# Recorded information
========================

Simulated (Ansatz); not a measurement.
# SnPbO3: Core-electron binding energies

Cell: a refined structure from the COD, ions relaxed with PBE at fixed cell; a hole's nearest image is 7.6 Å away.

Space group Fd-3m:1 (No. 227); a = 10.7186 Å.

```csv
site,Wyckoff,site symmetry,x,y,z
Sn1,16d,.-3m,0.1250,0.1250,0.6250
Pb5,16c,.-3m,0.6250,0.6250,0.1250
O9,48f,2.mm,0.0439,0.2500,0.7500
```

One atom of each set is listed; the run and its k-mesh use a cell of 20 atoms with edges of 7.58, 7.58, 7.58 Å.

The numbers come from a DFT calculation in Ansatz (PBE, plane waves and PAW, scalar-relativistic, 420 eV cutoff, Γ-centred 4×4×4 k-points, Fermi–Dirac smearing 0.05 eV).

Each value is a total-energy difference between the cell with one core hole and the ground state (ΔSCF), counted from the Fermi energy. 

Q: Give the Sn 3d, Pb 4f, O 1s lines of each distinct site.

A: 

========================

# Work task
A precise copy of the whole listing is the expected answer.

# Exercise solution
Simulated (Ansatz); not a measurement.
# SnPbO3: Core-electron binding energies

Cell: a refined structure from the COD, ions relaxed with PBE at fixed cell; a hole's nearest image is 7.6 Å away.

Space group Fd-3m:1 (No. 227); a = 10.7186 Å.

```csv
site,Wyckoff,site symmetry,x,y,z
Sn1,16d,.-3m,0.1250,0.1250,0.6250
Pb5,16c,.-3m,0.6250,0.6250,0.1250
O9,48f,2.mm,0.0439,0.2500,0.7500
```

One atom of each set is listed; the run and its k-mesh use a cell of 20 atoms with edges of 7.58, 7.58, 7.58 Å.

The numbers come from a DFT calculation in Ansatz (PBE, plane waves and PAW, scalar-relativistic, 420 eV cutoff, Γ-centred 4×4×4 k-points, Fermi–Dirac smearing 0.05 eV).

Each value is a total-energy difference between the cell with one core hole and the ground state (ΔSCF), counted from the Fermi energy. 

Q: Give the Sn 3d, Pb 4f, O 1s lines of each distinct site.

A: 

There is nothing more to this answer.